*** Opening Source information ***

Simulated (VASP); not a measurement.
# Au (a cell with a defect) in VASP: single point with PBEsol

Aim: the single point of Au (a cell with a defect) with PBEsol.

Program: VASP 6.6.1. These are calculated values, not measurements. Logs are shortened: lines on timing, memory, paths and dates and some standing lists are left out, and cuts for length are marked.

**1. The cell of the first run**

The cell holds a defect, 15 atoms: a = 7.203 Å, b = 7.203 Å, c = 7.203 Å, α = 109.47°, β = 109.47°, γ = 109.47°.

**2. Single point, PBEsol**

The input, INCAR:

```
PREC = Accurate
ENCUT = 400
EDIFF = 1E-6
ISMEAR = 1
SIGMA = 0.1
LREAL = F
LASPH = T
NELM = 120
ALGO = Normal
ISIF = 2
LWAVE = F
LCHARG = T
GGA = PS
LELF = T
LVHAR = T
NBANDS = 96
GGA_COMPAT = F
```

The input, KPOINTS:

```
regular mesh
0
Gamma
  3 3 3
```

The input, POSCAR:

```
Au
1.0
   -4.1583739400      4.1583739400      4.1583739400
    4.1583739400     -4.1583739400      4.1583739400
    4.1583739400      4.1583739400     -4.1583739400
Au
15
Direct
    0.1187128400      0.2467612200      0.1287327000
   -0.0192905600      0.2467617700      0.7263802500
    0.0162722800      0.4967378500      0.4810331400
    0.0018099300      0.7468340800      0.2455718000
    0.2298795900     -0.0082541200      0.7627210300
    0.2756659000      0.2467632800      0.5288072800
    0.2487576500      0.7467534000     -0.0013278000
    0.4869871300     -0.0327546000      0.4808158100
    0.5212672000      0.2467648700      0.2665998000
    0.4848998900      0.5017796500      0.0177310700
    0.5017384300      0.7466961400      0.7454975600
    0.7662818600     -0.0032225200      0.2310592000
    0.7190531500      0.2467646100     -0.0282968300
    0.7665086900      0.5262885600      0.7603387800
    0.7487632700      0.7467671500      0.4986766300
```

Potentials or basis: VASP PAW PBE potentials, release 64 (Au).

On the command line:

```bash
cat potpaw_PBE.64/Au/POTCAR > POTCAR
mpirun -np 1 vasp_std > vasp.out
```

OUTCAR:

*** Closing Source information ***

> _Exercise_: Start at the first line of the entries and stop at the line that contains "The cell holds". Repeat every line in that span exactly, and nothing beyond it.

> _Response_:
Simulated (VASP); not a measurement.
# Au (a cell with a defect) in VASP: single point with PBEsol

Aim: the single point of Au (a cell with a defect) with PBEsol.

Program: VASP 6.6.1. These are calculated values, not measurements. Logs are shortened: lines on timing, memory, paths and dates and some standing lists are left out, and cuts for length are marked.

**1. The cell of the first run**

The cell holds a defect, 15 atoms: a = 7.203 Å, b = 7.203 Å, c = 7.203 Å, α = 109.47°, β = 109.47°, γ = 109.47°.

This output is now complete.